Extracted entries -
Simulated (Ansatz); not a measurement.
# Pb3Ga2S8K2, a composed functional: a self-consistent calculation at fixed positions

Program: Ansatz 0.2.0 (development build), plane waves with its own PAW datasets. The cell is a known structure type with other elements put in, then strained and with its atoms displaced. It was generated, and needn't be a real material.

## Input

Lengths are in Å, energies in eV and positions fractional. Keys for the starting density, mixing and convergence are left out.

Work task - Please transcribe the records exactly from their first line through the line holding "# Pb3Ga2S8K2, a", and leave out all others.

Worked solution -
Simulated (Ansatz); not a measurement.
# Pb3Ga2S8K2, a composed functional: a self-consistent calculation at fixed positions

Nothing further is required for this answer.